◆ **Assignment**:
Write out exactly the first lines of the listing, ending on the line that contains "Charge: 1 mol CCl4, at 1675 K.".

···
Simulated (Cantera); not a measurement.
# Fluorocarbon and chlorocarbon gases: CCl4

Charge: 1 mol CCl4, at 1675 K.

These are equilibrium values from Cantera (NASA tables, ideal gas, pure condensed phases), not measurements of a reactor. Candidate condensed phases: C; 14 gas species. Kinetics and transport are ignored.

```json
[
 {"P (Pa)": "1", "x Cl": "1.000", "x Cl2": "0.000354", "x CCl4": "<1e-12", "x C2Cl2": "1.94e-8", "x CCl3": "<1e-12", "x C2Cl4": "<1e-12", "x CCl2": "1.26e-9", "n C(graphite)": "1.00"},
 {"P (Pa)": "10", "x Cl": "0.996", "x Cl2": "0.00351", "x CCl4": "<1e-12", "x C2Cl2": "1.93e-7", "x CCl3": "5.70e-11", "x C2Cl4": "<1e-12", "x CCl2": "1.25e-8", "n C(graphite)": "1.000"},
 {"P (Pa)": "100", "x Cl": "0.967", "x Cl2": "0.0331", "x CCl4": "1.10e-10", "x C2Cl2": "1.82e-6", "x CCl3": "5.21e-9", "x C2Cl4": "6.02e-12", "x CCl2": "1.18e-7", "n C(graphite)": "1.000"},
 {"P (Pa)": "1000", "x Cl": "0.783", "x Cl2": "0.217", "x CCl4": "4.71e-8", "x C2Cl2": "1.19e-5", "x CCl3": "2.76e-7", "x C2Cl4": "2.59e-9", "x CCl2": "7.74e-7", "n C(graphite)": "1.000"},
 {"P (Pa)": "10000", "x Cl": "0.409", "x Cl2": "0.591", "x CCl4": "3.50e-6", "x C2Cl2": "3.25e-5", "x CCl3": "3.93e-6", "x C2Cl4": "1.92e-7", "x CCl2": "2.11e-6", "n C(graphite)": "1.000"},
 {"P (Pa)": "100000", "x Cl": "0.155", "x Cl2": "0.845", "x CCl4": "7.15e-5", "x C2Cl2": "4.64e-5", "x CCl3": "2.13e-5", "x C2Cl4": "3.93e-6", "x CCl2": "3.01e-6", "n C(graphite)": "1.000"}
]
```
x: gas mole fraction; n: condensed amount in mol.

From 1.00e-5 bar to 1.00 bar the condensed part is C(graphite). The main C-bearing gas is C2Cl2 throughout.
···

◆ **Exercise result**:
Simulated (Cantera); not a measurement.
# Fluorocarbon and chlorocarbon gases: CCl4

Charge: 1 mol CCl4, at 1675 K.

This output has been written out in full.